▶ **Action item**: Restate each entry word for word, leaving nothing out.

▶ **Source material**:
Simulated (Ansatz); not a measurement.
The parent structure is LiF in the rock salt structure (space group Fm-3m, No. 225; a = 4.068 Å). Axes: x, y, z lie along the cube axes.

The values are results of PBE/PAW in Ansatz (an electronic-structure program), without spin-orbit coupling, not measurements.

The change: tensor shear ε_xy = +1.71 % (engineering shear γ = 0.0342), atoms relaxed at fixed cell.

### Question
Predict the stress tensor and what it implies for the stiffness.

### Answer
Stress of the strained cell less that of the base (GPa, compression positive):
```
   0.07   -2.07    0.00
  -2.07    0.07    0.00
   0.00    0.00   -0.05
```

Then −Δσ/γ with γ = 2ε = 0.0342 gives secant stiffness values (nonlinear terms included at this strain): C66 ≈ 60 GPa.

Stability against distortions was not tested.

▶ **Task output**:
Simulated (Ansatz); not a measurement.
The parent structure is LiF in the rock salt structure (space group Fm-3m, No. 225; a = 4.068 Å). Axes: x, y, z lie along the cube axes.

The values are results of PBE/PAW in Ansatz (an electronic-structure program), without spin-orbit coupling, not measurements.

The change: tensor shear ε_xy = +1.71 % (engineering shear γ = 0.0342), atoms relaxed at fixed cell.

### Question
Predict the stress tensor and what it implies for the stiffness.

### Answer
Stress of the strained cell less that of the base (GPa, compression positive):
```
   0.07   -2.07    0.00
  -2.07    0.07    0.00
   0.00    0.00   -0.05
```

Then −Δσ/γ with γ = 2ε = 0.0342 gives secant stiffness values (nonlinear terms included at this strain): C66 ≈ 60 GPa.

Stability against distortions was not tested.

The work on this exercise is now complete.